REQUIRED ACTION> Return each line exactly as written. Begin with the first line of the entries and end with the line that has "Q: What follows".

(SUPPLIED DATA)
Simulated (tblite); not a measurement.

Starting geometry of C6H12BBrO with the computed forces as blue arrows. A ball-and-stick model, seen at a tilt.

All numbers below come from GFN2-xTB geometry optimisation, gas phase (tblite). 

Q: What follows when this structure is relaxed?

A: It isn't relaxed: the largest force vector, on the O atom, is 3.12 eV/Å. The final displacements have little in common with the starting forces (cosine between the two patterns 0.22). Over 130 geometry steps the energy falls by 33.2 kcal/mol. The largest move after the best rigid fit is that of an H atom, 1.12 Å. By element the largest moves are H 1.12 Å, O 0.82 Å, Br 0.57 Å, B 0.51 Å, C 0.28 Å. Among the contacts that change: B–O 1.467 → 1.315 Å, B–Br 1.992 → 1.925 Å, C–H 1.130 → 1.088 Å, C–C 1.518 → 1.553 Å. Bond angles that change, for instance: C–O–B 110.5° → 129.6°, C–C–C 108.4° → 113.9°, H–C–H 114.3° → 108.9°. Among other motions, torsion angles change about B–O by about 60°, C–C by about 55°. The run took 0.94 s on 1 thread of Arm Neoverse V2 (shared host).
(End SUPPLIED DATA)

EXERCISE RESULT>
Simulated (tblite); not a measurement.

Starting geometry of C6H12BBrO with the computed forces as blue arrows. A ball-and-stick model, seen at a tilt.

All numbers below come from GFN2-xTB geometry optimisation, gas phase (tblite). 

Q: What follows when this structure is relaxed?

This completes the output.